[Opening Extracted data section]

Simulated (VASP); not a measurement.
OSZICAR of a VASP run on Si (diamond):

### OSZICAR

[Closing Extracted data section]

§ Assigned task: If a line comes after the one with "OSZICAR of a", leave it out; reproduce exactly every line of the material from the first up to and including that one.

§ Reply:
Simulated (VASP); not a measurement.
OSZICAR of a VASP run on Si (diamond):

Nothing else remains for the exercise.